◆ Data shown ◆
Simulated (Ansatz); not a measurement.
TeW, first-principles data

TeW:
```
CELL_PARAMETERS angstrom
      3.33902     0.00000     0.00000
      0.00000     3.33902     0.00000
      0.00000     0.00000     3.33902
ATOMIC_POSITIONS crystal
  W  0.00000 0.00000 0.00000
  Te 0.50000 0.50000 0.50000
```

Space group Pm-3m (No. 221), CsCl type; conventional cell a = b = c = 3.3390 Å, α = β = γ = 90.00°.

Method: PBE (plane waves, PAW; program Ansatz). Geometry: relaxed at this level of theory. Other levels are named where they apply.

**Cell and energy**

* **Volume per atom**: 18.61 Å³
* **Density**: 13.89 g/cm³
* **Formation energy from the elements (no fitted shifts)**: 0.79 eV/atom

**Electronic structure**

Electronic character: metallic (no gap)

◆ Activity ◆
All of the entries above need to be printed again exactly.

◆ Your solution ◆
Simulated (Ansatz); not a measurement.
TeW, first-principles data

TeW:
```
CELL_PARAMETERS angstrom
      3.33902     0.00000     0.00000
      0.00000     3.33902     0.00000
      0.00000     0.00000     3.33902
ATOMIC_POSITIONS crystal
  W  0.00000 0.00000 0.00000
  Te 0.50000 0.50000 0.50000
```

Space group Pm-3m (No. 221), CsCl type; conventional cell a = b = c = 3.3390 Å, α = β = γ = 90.00°.

Method: PBE (plane waves, PAW; program Ansatz). Geometry: relaxed at this level of theory. Other levels are named where they apply.

**Cell and energy**

* **Volume per atom**: 18.61 Å³
* **Density**: 13.89 g/cm³
* **Formation energy from the elements (no fitted shifts)**: 0.79 eV/atom

**Electronic structure**

Electronic character: metallic (no gap)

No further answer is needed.